-- Requirement --
Retype the whole listing, character for character.

-- Dataset content --
------------------------------------

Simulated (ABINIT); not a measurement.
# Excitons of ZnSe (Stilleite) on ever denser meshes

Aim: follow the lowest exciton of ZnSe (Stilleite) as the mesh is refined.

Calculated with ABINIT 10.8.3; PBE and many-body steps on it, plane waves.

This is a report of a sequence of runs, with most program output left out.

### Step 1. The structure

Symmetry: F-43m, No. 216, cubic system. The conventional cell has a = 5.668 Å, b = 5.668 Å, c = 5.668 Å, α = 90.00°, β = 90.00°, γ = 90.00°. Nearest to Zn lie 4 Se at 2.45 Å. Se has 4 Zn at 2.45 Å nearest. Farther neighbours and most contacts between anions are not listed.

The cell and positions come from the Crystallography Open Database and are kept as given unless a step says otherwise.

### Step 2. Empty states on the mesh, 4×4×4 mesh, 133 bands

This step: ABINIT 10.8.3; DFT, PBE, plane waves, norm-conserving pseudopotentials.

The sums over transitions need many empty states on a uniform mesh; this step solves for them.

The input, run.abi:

------------------------------------

-- Written reply --
Simulated (ABINIT); not a measurement.
# Excitons of ZnSe (Stilleite) on ever denser meshes

Aim: follow the lowest exciton of ZnSe (Stilleite) as the mesh is refined.

Calculated with ABINIT 10.8.3; PBE and many-body steps on it, plane waves.

This is a report of a sequence of runs, with most program output left out.

### Step 1. The structure

Symmetry: F-43m, No. 216, cubic system. The conventional cell has a = 5.668 Å, b = 5.668 Å, c = 5.668 Å, α = 90.00°, β = 90.00°, γ = 90.00°. Nearest to Zn lie 4 Se at 2.45 Å. Se has 4 Zn at 2.45 Å nearest. Farther neighbours and most contacts between anions are not listed.

The cell and positions come from the Crystallography Open Database and are kept as given unless a step says otherwise.

### Step 2. Empty states on the mesh, 4×4×4 mesh, 133 bands

This step: ABINIT 10.8.3; DFT, PBE, plane waves, norm-conserving pseudopotentials.

The sums over transitions need many empty states on a uniform mesh; this step solves for them.

The input, run.abi:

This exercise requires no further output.